--- START ---
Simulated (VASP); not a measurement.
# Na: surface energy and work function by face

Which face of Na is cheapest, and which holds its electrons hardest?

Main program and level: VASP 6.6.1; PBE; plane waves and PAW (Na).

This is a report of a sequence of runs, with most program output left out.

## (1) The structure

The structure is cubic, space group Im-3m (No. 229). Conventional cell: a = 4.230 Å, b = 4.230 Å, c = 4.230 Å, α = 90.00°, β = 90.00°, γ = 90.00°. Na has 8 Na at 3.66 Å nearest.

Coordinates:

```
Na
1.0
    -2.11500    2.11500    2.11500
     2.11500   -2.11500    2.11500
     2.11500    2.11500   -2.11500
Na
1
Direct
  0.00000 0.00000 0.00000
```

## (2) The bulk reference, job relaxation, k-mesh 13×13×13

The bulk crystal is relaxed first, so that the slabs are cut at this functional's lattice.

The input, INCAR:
--- END ---

Work order -
The required output is the set of lines from the first line of the data through the line that contains "The bulk crystal", transcribed exactly.

Answer box -
Simulated (VASP); not a measurement.
# Na: surface energy and work function by face

Which face of Na is cheapest, and which holds its electrons hardest?

Main program and level: VASP 6.6.1; PBE; plane waves and PAW (Na).

This is a report of a sequence of runs, with most program output left out.

## (1) The structure

The structure is cubic, space group Im-3m (No. 229). Conventional cell: a = 4.230 Å, b = 4.230 Å, c = 4.230 Å, α = 90.00°, β = 90.00°, γ = 90.00°. Na has 8 Na at 3.66 Å nearest.

Coordinates:

```
Na
1.0
    -2.11500    2.11500    2.11500
     2.11500   -2.11500    2.11500
     2.11500    2.11500   -2.11500
Na
1
Direct
  0.00000 0.00000 0.00000
```

## (2) The bulk reference, job relaxation, k-mesh 13×13×13

The bulk crystal is relaxed first, so that the slabs are cut at this functional's lattice.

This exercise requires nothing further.